+-------+

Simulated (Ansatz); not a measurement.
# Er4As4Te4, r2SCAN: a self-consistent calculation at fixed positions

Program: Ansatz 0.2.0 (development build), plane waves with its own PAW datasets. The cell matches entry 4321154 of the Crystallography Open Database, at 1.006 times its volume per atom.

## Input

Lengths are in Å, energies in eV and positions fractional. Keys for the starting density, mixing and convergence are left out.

+-------+

[REQUIRED ACTION]: Would you return every line of the data above exactly?

[RESPONSE AREA]:
Simulated (Ansatz); not a measurement.
# Er4As4Te4, r2SCAN: a self-consistent calculation at fixed positions

Program: Ansatz 0.2.0 (development build), plane waves with its own PAW datasets. The cell matches entry 4321154 of the Crystallography Open Database, at 1.006 times its volume per atom.

## Input

Lengths are in Å, energies in eV and positions fractional. Keys for the starting density, mixing and convergence are left out.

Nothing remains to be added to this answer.